#### Work instruction
Up to and including the line with "The calculation used", copy the records below exactly from their first line.

#### Data provided
*** Block opens ***
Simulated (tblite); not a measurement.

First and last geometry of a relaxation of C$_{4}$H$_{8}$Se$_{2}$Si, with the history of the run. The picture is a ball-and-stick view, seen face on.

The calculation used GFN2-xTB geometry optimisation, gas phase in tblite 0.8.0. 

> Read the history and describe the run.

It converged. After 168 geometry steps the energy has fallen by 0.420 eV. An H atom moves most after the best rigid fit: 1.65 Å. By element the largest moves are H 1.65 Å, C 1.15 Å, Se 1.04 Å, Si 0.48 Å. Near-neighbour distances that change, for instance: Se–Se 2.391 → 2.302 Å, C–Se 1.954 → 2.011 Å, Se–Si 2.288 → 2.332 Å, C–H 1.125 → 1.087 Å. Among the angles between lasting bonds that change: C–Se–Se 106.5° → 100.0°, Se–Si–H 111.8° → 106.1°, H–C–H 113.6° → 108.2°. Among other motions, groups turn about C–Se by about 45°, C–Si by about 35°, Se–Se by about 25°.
*** Block closes ***

#### Written answer
Simulated (tblite); not a measurement.

First and last geometry of a relaxation of C$_{4}$H$_{8}$Se$_{2}$Si, with the history of the run. The picture is a ball-and-stick view, seen face on.

The calculation used GFN2-xTB geometry optimisation, gas phase in tblite 0.8.0. 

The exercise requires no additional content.